Return each entry precisely as it appears below.

- [SUPPLIED MATERIAL]:
◇ ◇ ◇ ◇ ◇
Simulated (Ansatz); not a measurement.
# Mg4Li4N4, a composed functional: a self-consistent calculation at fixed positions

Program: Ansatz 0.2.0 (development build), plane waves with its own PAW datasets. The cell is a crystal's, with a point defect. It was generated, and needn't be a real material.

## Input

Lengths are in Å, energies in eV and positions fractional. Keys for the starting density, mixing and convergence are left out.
◇ ◇ ◇ ◇ ◇

- [EXERCISE RESULT]:
Simulated (Ansatz); not a measurement.
# Mg4Li4N4, a composed functional: a self-consistent calculation at fixed positions

Program: Ansatz 0.2.0 (development build), plane waves with its own PAW datasets. The cell is a crystal's, with a point defect. It was generated, and needn't be a real material.

## Input

Lengths are in Å, energies in eV and positions fractional. Keys for the starting density, mixing and convergence are left out.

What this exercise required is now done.